* Work item *
Each line of the material must reappear unchanged in the answer.

::::

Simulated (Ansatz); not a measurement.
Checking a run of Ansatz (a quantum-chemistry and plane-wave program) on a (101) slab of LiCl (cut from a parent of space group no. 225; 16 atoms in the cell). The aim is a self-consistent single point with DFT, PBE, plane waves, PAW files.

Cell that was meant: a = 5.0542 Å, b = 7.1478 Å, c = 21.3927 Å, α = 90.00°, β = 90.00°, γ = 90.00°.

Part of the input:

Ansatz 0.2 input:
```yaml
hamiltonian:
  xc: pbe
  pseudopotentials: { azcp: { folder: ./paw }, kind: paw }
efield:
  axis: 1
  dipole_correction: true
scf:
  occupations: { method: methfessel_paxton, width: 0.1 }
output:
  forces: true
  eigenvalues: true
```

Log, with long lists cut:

::::

* Task response *
Simulated (Ansatz); not a measurement.
Checking a run of Ansatz (a quantum-chemistry and plane-wave program) on a (101) slab of LiCl (cut from a parent of space group no. 225; 16 atoms in the cell). The aim is a self-consistent single point with DFT, PBE, plane waves, PAW files.

Cell that was meant: a = 5.0542 Å, b = 7.1478 Å, c = 21.3927 Å, α = 90.00°, β = 90.00°, γ = 90.00°.

Part of the input:

Ansatz 0.2 input:
```yaml
hamiltonian:
  xc: pbe
  pseudopotentials: { azcp: { folder: ./paw }, kind: paw }
efield:
  axis: 1
  dipole_correction: true
scf:
  occupations: { method: methfessel_paxton, width: 0.1 }
output:
  forces: true
  eigenvalues: true
```

Log, with long lists cut:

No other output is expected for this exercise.